Work item - Among the lines below, take the one holding "0.071 | 26 |", the one holding "0.000 | 25 | 25 |", and all lines between them. Set them down exactly.

_ _ _ _

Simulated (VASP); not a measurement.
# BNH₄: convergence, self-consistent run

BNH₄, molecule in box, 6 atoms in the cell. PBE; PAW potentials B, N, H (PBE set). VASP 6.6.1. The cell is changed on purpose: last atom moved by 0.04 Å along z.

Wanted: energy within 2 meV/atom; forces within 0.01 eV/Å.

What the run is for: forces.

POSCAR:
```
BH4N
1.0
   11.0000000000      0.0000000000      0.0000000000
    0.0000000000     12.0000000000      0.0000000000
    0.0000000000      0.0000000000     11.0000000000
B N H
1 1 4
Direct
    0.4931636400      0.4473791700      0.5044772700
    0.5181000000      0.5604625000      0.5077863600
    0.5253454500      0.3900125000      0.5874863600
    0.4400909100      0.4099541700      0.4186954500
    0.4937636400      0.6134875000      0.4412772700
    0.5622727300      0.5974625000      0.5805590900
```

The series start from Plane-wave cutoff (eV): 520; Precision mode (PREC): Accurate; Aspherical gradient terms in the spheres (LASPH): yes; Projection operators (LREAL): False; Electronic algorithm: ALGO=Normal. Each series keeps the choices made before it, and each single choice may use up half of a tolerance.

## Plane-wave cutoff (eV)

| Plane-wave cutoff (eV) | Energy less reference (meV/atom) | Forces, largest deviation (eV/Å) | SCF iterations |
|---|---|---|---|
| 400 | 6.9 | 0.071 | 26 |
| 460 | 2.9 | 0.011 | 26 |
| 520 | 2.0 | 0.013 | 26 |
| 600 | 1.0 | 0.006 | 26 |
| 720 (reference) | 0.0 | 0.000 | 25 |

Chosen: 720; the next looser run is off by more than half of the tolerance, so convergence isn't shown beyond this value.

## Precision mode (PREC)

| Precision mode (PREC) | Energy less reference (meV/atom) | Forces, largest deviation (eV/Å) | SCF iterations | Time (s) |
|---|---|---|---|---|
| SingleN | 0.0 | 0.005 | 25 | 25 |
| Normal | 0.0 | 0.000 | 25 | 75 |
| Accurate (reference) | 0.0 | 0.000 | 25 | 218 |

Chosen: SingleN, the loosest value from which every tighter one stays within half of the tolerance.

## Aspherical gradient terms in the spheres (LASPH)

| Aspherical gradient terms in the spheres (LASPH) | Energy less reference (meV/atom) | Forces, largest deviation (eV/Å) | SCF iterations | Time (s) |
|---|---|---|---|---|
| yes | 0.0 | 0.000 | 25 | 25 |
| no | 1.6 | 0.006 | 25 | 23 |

_ _ _ _

Expected answer -
| 400 | 6.9 | 0.071 | 26 |
| 460 | 2.9 | 0.011 | 26 |
| 520 | 2.0 | 0.013 | 26 |
| 600 | 1.0 | 0.006 | 26 |
| 720 (reference) | 0.0 | 0.000 | 25 |

Chosen: 720; the next looser run is off by more than half of the tolerance, so convergence isn't shown beyond this value.

## Precision mode (PREC)

| Precision mode (PREC) | Energy less reference (meV/atom) | Forces, largest deviation (eV/Å) | SCF iterations | Time (s) |
|---|---|---|---|---|
| SingleN | 0.0 | 0.005 | 25 | 25 |
| Normal | 0.0 | 0.000 | 25 | 75 |
| Accurate (reference) | 0.0 | 0.000 | 25 | 218 |

Chosen: SingleN, the loosest value from which every tighter one stays within half of the tolerance.

## Aspherical gradient terms in the spheres (LASPH)

| Aspherical gradient terms in the spheres (LASPH) | Energy less reference (meV/atom) | Forces, largest deviation (eV/Å) | SCF iterations | Time (s) |
|---|---|---|---|---|
| yes | 0.0 | 0.000 | 25 | 25 |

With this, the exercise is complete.